↓

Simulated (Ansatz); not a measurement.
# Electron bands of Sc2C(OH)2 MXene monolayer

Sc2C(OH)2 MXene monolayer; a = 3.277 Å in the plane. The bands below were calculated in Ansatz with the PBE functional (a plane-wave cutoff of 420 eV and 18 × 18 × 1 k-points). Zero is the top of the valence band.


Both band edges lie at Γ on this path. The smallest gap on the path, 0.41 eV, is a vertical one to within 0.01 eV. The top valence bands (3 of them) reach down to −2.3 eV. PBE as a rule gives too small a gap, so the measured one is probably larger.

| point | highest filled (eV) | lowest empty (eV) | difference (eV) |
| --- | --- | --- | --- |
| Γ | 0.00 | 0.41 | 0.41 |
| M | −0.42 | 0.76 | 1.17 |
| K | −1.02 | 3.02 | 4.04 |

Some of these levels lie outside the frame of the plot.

↑

- Work item
Reproduce the material above. Do not change a word.

- Response box
Simulated (Ansatz); not a measurement.
# Electron bands of Sc2C(OH)2 MXene monolayer

Sc2C(OH)2 MXene monolayer; a = 3.277 Å in the plane. The bands below were calculated in Ansatz with the PBE functional (a plane-wave cutoff of 420 eV and 18 × 18 × 1 k-points). Zero is the top of the valence band.


Both band edges lie at Γ on this path. The smallest gap on the path, 0.41 eV, is a vertical one to within 0.01 eV. The top valence bands (3 of them) reach down to −2.3 eV. PBE as a rule gives too small a gap, so the measured one is probably larger.

| point | highest filled (eV) | lowest empty (eV) | difference (eV) |
| --- | --- | --- | --- |
| Γ | 0.00 | 0.41 | 0.41 |
| M | −0.42 | 0.76 | 1.17 |
| K | −1.02 | 3.02 | 4.04 |

Some of these levels lie outside the frame of the plot.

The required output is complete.